ASSIGNMENT
Copy exactly the lines from the first line of the records below through the line containing "# LuS, PBE: a", including both, and nothing else.

=====

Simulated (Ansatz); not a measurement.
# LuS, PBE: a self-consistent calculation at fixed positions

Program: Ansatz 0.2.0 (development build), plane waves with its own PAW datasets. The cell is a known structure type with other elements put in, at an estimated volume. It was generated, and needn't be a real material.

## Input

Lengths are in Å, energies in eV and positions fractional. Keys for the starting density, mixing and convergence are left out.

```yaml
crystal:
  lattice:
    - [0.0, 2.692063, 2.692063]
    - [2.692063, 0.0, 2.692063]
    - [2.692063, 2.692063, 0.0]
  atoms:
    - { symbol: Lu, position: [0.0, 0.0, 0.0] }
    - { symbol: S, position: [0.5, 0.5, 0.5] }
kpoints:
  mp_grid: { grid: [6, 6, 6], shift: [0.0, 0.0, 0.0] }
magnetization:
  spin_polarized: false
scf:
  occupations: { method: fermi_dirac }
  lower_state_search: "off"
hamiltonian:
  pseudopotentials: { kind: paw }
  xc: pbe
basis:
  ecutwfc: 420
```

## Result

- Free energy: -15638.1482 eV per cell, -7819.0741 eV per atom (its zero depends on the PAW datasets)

=====

RESPONSE BOX
Simulated (Ansatz); not a measurement.
# LuS, PBE: a self-consistent calculation at fixed positions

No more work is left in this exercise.